Data extract
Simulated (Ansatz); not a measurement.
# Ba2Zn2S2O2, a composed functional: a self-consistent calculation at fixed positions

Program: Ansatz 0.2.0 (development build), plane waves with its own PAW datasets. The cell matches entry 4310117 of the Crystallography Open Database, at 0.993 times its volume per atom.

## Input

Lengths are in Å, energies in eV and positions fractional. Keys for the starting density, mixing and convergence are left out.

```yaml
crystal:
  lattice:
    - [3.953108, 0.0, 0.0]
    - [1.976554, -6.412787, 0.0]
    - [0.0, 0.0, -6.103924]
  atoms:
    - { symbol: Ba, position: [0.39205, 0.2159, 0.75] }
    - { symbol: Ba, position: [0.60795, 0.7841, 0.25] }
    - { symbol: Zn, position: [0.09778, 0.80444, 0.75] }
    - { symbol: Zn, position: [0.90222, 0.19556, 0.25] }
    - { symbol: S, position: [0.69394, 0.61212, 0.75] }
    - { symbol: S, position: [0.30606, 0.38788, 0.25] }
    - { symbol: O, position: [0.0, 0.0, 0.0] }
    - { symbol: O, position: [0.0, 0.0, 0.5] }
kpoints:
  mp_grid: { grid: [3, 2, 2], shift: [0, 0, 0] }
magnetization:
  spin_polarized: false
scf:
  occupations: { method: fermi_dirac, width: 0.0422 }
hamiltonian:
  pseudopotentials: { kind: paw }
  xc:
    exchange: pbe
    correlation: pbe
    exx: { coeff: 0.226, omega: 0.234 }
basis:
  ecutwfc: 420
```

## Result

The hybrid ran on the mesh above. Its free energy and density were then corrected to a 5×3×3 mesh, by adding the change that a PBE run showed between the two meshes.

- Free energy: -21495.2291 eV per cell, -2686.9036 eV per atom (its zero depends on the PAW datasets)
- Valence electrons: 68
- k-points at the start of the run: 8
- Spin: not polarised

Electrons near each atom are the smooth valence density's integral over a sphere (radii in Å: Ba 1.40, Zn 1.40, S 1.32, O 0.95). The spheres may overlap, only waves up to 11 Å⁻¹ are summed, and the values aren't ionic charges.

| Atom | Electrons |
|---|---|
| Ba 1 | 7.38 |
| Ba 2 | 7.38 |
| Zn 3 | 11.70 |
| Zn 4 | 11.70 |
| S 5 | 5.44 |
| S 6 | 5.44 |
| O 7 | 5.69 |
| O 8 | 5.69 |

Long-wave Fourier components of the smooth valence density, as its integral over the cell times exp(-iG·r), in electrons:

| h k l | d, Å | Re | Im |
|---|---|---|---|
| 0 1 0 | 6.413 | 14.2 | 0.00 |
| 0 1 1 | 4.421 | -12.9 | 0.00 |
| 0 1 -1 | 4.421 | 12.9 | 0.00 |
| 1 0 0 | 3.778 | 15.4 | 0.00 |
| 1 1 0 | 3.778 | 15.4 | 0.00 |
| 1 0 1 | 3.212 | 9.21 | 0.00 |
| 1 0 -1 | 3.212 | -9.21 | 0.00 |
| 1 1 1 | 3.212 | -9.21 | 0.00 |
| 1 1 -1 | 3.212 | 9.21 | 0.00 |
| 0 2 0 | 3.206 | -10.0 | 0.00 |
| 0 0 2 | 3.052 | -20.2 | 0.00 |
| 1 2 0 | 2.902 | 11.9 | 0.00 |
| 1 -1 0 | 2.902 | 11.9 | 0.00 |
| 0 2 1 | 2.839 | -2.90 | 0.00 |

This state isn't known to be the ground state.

Work instruction
Your answer must be the lines from the first line of the entries above through the line that contains "Program: Ansatz 0.2.0", written out exactly.

Expected answer
Simulated (Ansatz); not a measurement.
# Ba2Zn2S2O2, a composed functional: a self-consistent calculation at fixed positions

Program: Ansatz 0.2.0 (development build), plane waves with its own PAW datasets. The cell matches entry 4310117 of the Crystallography Open Database, at 0.993 times its volume per atom.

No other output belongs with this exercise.